*** Opening Entries provided ***

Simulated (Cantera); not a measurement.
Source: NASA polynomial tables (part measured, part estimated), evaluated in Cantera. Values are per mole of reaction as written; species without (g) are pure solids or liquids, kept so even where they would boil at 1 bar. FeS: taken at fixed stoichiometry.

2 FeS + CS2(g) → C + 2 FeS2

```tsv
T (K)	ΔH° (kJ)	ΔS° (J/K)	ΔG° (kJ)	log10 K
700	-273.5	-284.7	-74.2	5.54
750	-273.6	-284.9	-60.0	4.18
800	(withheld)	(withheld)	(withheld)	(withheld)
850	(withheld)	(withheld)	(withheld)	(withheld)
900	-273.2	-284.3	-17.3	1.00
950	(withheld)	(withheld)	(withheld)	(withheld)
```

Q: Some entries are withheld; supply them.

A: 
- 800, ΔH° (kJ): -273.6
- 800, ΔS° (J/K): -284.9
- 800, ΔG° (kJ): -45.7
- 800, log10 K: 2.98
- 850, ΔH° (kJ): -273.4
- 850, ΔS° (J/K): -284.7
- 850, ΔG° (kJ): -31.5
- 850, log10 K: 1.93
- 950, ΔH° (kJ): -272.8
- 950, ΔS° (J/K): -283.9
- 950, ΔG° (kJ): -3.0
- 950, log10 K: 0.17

*** Closing Entries provided ***

**Requirement:** Taking the listing above as the source, transcribe only the lines starting at the line with "- 850, ΔS° (J/K): -284.7" and going through the line with "- 950, ΔG° (kJ): -3.0", unaltered and with both ends included.

**Expected answer:**
- 850, ΔS° (J/K): -284.7
- 850, ΔG° (kJ): -31.5
- 850, log10 K: 1.93
- 950, ΔH° (kJ): -272.8
- 950, ΔS° (J/K): -283.9
- 950, ΔG° (kJ): -3.0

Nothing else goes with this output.